» EXTRACTED MATERIAL
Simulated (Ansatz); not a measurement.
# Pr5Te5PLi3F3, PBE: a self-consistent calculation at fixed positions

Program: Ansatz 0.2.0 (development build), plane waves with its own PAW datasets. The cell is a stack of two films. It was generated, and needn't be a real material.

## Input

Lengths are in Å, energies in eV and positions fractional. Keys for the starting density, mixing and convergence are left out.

» EXERCISE
Set down the data once more, word for word.

» EXERCISE SOLUTION
Simulated (Ansatz); not a measurement.
# Pr5Te5PLi3F3, PBE: a self-consistent calculation at fixed positions

Program: Ansatz 0.2.0 (development build), plane waves with its own PAW datasets. The cell is a stack of two films. It was generated, and needn't be a real material.

## Input

Lengths are in Å, energies in eV and positions fractional. Keys for the starting density, mixing and convergence are left out.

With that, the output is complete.